------

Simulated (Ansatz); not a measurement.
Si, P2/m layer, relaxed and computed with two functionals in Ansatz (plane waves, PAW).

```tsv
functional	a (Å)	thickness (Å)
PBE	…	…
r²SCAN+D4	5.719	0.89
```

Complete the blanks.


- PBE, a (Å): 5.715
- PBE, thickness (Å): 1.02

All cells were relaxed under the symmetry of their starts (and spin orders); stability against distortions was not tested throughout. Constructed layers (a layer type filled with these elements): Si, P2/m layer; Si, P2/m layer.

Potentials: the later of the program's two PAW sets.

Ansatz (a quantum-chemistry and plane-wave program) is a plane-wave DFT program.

------

## WORK ITEM:
Nothing is to be left out: set down all the records again exactly.

## YOUR RESPONSE:
Simulated (Ansatz); not a measurement.
Si, P2/m layer, relaxed and computed with two functionals in Ansatz (plane waves, PAW).

```tsv
functional	a (Å)	thickness (Å)
PBE	…	…
r²SCAN+D4	5.719	0.89
```

Complete the blanks.


- PBE, a (Å): 5.715
- PBE, thickness (Å): 1.02

All cells were relaxed under the symmetry of their starts (and spin orders); stability against distortions was not tested throughout. Constructed layers (a layer type filled with these elements): Si, P2/m layer; Si, P2/m layer.

Potentials: the later of the program's two PAW sets.

Ansatz (a quantum-chemistry and plane-wave program) is a plane-wave DFT program.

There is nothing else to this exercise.